### WORK REQUEST
Copy nothing from the entries below except the lines from the one containing "Structural energies of" through the one containing "Elk 11.2.3 (with", and copy those exactly.

### DATASET EXTRACT
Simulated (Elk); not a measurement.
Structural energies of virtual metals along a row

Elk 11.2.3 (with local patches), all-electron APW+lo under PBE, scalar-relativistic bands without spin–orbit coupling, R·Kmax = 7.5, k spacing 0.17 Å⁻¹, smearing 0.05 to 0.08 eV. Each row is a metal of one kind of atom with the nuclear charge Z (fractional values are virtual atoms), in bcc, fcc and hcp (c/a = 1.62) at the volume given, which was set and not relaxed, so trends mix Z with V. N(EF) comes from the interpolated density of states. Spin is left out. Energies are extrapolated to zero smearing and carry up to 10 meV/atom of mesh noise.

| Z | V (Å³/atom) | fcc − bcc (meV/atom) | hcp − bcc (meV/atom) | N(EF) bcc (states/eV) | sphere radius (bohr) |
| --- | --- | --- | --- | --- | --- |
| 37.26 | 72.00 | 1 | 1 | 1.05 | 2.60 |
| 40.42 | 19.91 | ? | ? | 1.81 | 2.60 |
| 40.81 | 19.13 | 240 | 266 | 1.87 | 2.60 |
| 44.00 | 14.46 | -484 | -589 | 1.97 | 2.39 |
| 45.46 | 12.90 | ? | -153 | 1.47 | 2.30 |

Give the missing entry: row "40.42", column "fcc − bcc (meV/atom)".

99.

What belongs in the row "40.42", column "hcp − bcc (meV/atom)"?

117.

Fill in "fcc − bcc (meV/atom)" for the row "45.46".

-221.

### EXERCISE RESPONSE
Structural energies of virtual metals along a row

Elk 11.2.3 (with local patches), all-electron APW+lo under PBE, scalar-relativistic bands without spin–orbit coupling, R·Kmax = 7.5, k spacing 0.17 Å⁻¹, smearing 0.05 to 0.08 eV. Each row is a metal of one kind of atom with the nuclear charge Z (fractional values are virtual atoms), in bcc, fcc and hcp (c/a = 1.62) at the volume given, which was set and not relaxed, so trends mix Z with V. N(EF) comes from the interpolated density of states. Spin is left out. Energies are extrapolated to zero smearing and carry up to 10 meV/atom of mesh noise.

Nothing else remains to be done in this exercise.